***** Record excerpts
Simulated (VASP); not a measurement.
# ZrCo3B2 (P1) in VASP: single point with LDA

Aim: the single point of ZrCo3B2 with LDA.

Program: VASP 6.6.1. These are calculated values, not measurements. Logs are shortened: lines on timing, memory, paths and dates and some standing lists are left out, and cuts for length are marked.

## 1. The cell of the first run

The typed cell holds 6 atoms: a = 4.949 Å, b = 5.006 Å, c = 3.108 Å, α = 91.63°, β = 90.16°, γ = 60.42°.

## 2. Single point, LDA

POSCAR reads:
**********

Requirement:
Write the material out again in its entirety, exactly as shown.

Exercise solution:
Simulated (VASP); not a measurement.
# ZrCo3B2 (P1) in VASP: single point with LDA

Aim: the single point of ZrCo3B2 with LDA.

Program: VASP 6.6.1. These are calculated values, not measurements. Logs are shortened: lines on timing, memory, paths and dates and some standing lists are left out, and cuts for length are marked.

## 1. The cell of the first run

The typed cell holds 6 atoms: a = 4.949 Å, b = 5.006 Å, c = 3.108 Å, α = 91.63°, β = 90.16°, γ = 60.42°.

## 2. Single point, LDA

POSCAR reads:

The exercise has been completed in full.